------------------------------------------------

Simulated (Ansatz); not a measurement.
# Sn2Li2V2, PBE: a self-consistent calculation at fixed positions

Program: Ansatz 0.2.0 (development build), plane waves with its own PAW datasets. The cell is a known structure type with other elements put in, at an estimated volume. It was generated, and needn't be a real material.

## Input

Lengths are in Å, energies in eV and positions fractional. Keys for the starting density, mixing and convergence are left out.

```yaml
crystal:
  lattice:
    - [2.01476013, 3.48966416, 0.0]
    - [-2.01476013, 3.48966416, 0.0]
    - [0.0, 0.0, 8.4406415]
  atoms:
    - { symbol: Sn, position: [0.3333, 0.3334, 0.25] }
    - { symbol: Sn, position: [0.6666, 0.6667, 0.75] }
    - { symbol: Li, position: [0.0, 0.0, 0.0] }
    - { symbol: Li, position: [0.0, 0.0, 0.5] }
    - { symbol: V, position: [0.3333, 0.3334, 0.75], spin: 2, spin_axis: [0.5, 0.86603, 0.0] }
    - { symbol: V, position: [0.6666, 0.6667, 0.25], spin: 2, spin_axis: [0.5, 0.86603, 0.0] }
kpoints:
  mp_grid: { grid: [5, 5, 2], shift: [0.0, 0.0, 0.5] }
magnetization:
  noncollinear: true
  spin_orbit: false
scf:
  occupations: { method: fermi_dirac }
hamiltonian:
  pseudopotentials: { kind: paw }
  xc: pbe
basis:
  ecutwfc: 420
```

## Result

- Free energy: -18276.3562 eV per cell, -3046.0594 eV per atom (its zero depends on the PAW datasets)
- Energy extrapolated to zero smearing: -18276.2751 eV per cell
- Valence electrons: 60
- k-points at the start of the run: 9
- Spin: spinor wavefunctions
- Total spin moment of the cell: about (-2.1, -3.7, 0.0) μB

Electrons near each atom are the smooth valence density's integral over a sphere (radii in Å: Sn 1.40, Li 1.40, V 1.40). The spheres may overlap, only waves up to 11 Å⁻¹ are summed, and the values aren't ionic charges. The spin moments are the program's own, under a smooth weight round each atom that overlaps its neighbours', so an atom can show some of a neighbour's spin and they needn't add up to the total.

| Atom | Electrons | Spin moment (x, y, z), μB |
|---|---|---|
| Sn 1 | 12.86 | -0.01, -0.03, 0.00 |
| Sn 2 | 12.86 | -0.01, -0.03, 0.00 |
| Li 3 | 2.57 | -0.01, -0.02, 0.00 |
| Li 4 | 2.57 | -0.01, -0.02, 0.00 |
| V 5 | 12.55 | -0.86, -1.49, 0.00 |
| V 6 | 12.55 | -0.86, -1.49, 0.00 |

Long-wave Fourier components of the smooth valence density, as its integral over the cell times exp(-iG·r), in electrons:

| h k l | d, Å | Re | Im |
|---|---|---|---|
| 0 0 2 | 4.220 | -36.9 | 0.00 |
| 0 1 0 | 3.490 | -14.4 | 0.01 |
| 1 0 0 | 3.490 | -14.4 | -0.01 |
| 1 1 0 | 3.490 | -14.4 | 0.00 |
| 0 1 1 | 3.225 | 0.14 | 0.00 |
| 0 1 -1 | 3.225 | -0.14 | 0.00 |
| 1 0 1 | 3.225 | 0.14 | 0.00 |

------------------------------------------------

§ **Action item**:
In the entries above, the lines between the one holding "- Free energy: -18276.3562" and the one holding "4 | 2.57 | -0.01, -0.02, 0.00 |", inclusive, are to be printed exactly as written, and those alone.

§ **Task output**:
- Free energy: -18276.3562 eV per cell, -3046.0594 eV per atom (its zero depends on the PAW datasets)
- Energy extrapolated to zero smearing: -18276.2751 eV per cell
- Valence electrons: 60
- k-points at the start of the run: 9
- Spin: spinor wavefunctions
- Total spin moment of the cell: about (-2.1, -3.7, 0.0) μB

Electrons near each atom are the smooth valence density's integral over a sphere (radii in Å: Sn 1.40, Li 1.40, V 1.40). The spheres may overlap, only waves up to 11 Å⁻¹ are summed, and the values aren't ionic charges. The spin moments are the program's own, under a smooth weight round each atom that overlaps its neighbours', so an atom can show some of a neighbour's spin and they needn't add up to the total.

| Atom | Electrons | Spin moment (x, y, z), μB |
|---|---|---|
| Sn 1 | 12.86 | -0.01, -0.03, 0.00 |
| Sn 2 | 12.86 | -0.01, -0.03, 0.00 |
| Li 3 | 2.57 | -0.01, -0.02, 0.00 |
| Li 4 | 2.57 | -0.01, -0.02, 0.00 |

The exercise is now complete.